────────────────────

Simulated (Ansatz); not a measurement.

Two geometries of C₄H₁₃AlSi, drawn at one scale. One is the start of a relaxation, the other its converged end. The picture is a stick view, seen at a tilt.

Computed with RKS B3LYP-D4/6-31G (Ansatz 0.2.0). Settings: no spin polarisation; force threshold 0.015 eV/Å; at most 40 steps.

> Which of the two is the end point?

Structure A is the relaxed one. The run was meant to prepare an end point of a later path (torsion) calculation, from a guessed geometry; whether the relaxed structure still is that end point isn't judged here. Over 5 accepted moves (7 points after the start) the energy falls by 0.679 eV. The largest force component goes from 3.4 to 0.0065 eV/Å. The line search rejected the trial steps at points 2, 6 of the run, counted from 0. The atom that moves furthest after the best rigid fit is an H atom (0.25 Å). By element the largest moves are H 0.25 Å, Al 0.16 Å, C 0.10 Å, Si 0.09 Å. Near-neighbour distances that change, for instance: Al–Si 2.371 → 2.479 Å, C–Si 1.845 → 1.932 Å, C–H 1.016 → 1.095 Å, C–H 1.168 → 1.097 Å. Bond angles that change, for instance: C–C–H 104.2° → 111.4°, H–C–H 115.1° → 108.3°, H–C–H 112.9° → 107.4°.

────────────────────

Work instruction: Return, please, the lines of the data from the first through the line containing "the end point?", both kept, exactly as they stand and nothing more.

Result:
Simulated (Ansatz); not a measurement.

Two geometries of C₄H₁₃AlSi, drawn at one scale. One is the start of a relaxation, the other its converged end. The picture is a stick view, seen at a tilt.

Computed with RKS B3LYP-D4/6-31G (Ansatz 0.2.0). Settings: no spin polarisation; force threshold 0.015 eV/Å; at most 40 steps.

> Which of the two is the end point?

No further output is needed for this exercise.